# # # #
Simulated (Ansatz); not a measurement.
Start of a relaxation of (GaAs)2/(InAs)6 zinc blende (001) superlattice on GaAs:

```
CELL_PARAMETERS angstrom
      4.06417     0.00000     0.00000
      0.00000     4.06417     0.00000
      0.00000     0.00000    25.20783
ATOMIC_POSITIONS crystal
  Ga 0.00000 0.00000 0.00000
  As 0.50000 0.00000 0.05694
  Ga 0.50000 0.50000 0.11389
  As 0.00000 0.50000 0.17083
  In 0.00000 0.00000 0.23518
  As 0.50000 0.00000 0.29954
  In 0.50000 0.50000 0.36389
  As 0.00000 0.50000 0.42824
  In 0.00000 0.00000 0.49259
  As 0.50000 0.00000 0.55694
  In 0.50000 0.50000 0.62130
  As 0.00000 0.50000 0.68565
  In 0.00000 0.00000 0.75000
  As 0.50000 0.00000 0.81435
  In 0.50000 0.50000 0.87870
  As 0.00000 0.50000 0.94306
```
# # # #

**Brief**
Copy out every record above exactly as written.

**Solution**
Simulated (Ansatz); not a measurement.
Start of a relaxation of (GaAs)2/(InAs)6 zinc blende (001) superlattice on GaAs:

```
CELL_PARAMETERS angstrom
      4.06417     0.00000     0.00000
      0.00000     4.06417     0.00000
      0.00000     0.00000    25.20783
ATOMIC_POSITIONS crystal
  Ga 0.00000 0.00000 0.00000
  As 0.50000 0.00000 0.05694
  Ga 0.50000 0.50000 0.11389
  As 0.00000 0.50000 0.17083
  In 0.00000 0.00000 0.23518
  As 0.50000 0.00000 0.29954
  In 0.50000 0.50000 0.36389
  As 0.00000 0.50000 0.42824
  In 0.00000 0.00000 0.49259
  As 0.50000 0.00000 0.55694
  In 0.50000 0.50000 0.62130
  As 0.00000 0.50000 0.68565
  In 0.00000 0.00000 0.75000
  As 0.50000 0.00000 0.81435
  In 0.50000 0.50000 0.87870
  As 0.00000 0.50000 0.94306
```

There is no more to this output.